___

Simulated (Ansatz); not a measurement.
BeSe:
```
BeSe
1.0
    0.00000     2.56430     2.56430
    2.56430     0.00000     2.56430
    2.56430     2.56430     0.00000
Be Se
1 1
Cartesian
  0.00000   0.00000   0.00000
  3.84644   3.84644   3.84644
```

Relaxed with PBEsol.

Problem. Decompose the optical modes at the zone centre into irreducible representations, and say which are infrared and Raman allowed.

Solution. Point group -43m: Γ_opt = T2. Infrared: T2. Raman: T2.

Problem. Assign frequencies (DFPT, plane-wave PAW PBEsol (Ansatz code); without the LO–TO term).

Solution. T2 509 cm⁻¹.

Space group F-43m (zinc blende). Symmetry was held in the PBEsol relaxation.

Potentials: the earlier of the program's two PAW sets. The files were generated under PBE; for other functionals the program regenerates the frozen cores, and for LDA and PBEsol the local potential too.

___

WORK ITEM: Start at the first line of the material and transcribe each line exactly, stopping once the line containing "Space group F-43m" has been written.

EXERCISE RESULT:
Simulated (Ansatz); not a measurement.
BeSe:
```
BeSe
1.0
    0.00000     2.56430     2.56430
    2.56430     0.00000     2.56430
    2.56430     2.56430     0.00000
Be Se
1 1
Cartesian
  0.00000   0.00000   0.00000
  3.84644   3.84644   3.84644
```

Relaxed with PBEsol.

Problem. Decompose the optical modes at the zone centre into irreducible representations, and say which are infrared and Raman allowed.

Solution. Point group -43m: Γ_opt = T2. Infrared: T2. Raman: T2.

Problem. Assign frequencies (DFPT, plane-wave PAW PBEsol (Ansatz code); without the LO–TO term).

Solution. T2 509 cm⁻¹.

Space group F-43m (zinc blende). Symmetry was held in the PBEsol relaxation.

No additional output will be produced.